• Stored data:
==================================================

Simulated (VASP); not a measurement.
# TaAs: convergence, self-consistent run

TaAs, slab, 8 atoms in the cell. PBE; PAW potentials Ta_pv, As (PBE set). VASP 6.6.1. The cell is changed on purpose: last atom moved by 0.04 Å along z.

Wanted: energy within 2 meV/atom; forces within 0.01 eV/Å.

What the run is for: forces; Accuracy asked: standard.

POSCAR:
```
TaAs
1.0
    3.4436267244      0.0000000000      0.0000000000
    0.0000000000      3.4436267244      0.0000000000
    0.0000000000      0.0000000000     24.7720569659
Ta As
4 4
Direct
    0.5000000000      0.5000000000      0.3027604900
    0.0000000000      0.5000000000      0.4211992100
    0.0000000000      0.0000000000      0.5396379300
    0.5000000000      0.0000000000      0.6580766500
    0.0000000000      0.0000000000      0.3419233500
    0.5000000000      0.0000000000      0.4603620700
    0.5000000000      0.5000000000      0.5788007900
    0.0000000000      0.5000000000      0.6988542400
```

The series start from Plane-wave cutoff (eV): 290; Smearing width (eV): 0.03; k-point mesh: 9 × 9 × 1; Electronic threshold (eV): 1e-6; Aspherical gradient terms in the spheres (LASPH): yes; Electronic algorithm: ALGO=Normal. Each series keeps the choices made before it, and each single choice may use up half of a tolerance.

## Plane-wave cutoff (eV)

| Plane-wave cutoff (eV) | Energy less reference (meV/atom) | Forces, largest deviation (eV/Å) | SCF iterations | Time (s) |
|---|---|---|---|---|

==================================================

• Required action:
Retype the records above so that nothing differs from the original.

• Response box:
Simulated (VASP); not a measurement.
# TaAs: convergence, self-consistent run

TaAs, slab, 8 atoms in the cell. PBE; PAW potentials Ta_pv, As (PBE set). VASP 6.6.1. The cell is changed on purpose: last atom moved by 0.04 Å along z.

Wanted: energy within 2 meV/atom; forces within 0.01 eV/Å.

What the run is for: forces; Accuracy asked: standard.

POSCAR:
```
TaAs
1.0
    3.4436267244      0.0000000000      0.0000000000
    0.0000000000      3.4436267244      0.0000000000
    0.0000000000      0.0000000000     24.7720569659
Ta As
4 4
Direct
    0.5000000000      0.5000000000      0.3027604900
    0.0000000000      0.5000000000      0.4211992100
    0.0000000000      0.0000000000      0.5396379300
    0.5000000000      0.0000000000      0.6580766500
    0.0000000000      0.0000000000      0.3419233500
    0.5000000000      0.0000000000      0.4603620700
    0.5000000000      0.5000000000      0.5788007900
    0.0000000000      0.5000000000      0.6988542400
```

The series start from Plane-wave cutoff (eV): 290; Smearing width (eV): 0.03; k-point mesh: 9 × 9 × 1; Electronic threshold (eV): 1e-6; Aspherical gradient terms in the spheres (LASPH): yes; Electronic algorithm: ALGO=Normal. Each series keeps the choices made before it, and each single choice may use up half of a tolerance.

## Plane-wave cutoff (eV)

| Plane-wave cutoff (eV) | Energy less reference (meV/atom) | Forces, largest deviation (eV/Å) | SCF iterations | Time (s) |
|---|---|---|---|---|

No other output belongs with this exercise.